▸ TASK ITEM
Starting at the first line of the entries below, output every line exactly, up to and including the line with "Figure 1. The".

..........
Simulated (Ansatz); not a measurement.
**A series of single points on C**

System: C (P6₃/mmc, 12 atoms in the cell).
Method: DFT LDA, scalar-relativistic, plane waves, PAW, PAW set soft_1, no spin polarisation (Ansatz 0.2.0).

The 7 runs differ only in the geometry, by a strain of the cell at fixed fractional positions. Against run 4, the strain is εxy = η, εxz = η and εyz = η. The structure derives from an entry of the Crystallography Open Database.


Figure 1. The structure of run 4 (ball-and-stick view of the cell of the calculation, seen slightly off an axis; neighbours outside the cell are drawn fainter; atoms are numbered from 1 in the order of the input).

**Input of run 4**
..........

▸ YOUR SOLUTION
Simulated (Ansatz); not a measurement.
**A series of single points on C**

System: C (P6₃/mmc, 12 atoms in the cell).
Method: DFT LDA, scalar-relativistic, plane waves, PAW, PAW set soft_1, no spin polarisation (Ansatz 0.2.0).

The 7 runs differ only in the geometry, by a strain of the cell at fixed fractional positions. Against run 4, the strain is εxy = η, εxz = η and εyz = η. The structure derives from an entry of the Crystallography Open Database.


Figure 1. The structure of run 4 (ball-and-stick view of the cell of the calculation, seen slightly off an axis; neighbours outside the cell are drawn fainter; atoms are numbered from 1 in the order of the input).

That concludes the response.